** Requirement **
Lift out, unaltered, the lines of the material below between the line holding "POTCAR, in this" and the line holding "Output of the", counting both.

━━━

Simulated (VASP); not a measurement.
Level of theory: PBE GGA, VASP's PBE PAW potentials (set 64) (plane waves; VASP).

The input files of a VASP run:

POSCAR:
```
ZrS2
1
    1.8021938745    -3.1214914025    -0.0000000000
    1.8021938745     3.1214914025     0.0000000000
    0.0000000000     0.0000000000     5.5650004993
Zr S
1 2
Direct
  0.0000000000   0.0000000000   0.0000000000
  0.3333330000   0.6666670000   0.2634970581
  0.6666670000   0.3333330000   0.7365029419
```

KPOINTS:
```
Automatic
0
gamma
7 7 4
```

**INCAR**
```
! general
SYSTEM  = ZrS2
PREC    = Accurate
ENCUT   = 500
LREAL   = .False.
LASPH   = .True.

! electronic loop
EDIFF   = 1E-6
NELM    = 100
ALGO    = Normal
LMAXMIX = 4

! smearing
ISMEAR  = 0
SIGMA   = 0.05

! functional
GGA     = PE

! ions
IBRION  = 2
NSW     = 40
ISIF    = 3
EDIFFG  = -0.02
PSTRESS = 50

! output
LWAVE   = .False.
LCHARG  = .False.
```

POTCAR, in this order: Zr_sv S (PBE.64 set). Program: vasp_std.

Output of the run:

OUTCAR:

━━━

** Worked solution **
POTCAR, in this order: Zr_sv S (PBE.64 set). Program: vasp_std.

Output of the run:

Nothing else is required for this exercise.